* _Task item_:
Exactness is required throughout. Return every record once more.

* _Data records_:
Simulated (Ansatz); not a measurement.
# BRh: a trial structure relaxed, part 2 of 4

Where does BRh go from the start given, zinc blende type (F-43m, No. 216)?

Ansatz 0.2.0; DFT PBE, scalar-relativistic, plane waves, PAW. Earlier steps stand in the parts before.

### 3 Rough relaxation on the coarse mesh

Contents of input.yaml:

* _Problem solution_:
Simulated (Ansatz); not a measurement.
# BRh: a trial structure relaxed, part 2 of 4

Where does BRh go from the start given, zinc blende type (F-43m, No. 216)?

Ansatz 0.2.0; DFT PBE, scalar-relativistic, plane waves, PAW. Earlier steps stand in the parts before.

### 3 Rough relaxation on the coarse mesh

Contents of input.yaml:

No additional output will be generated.